ACTIVITY: In full and without alteration, give the listing again.

□ □ □
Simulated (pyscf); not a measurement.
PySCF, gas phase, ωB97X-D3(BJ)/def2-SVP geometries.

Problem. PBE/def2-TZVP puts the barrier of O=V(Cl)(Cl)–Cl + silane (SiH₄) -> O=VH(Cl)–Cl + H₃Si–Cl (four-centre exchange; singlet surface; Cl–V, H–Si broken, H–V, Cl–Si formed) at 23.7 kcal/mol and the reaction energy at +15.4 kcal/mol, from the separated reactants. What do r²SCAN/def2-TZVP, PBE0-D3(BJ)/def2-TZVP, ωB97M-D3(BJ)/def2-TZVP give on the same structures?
□ □ □

WRITTEN RESPONSE:
Simulated (pyscf); not a measurement.
PySCF, gas phase, ωB97X-D3(BJ)/def2-SVP geometries.

Problem. PBE/def2-TZVP puts the barrier of O=V(Cl)(Cl)–Cl + silane (SiH₄) -> O=VH(Cl)–Cl + H₃Si–Cl (four-centre exchange; singlet surface; Cl–V, H–Si broken, H–V, Cl–Si formed) at 23.7 kcal/mol and the reaction energy at +15.4 kcal/mol, from the separated reactants. What do r²SCAN/def2-TZVP, PBE0-D3(BJ)/def2-TZVP, ωB97M-D3(BJ)/def2-TZVP give on the same structures?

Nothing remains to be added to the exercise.